**Work instruction**
Each line of the entries, from the first to the line containing "# In2O6B2, LDA: a", is to be transcribed exactly as it stands; include no other lines.

**Supplied information**
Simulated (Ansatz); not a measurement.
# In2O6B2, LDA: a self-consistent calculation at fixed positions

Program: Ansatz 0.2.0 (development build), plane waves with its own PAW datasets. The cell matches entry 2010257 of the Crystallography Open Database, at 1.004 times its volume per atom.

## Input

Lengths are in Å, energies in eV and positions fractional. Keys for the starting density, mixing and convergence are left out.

**Written answer**
Simulated (Ansatz); not a measurement.
# In2O6B2, LDA: a self-consistent calculation at fixed positions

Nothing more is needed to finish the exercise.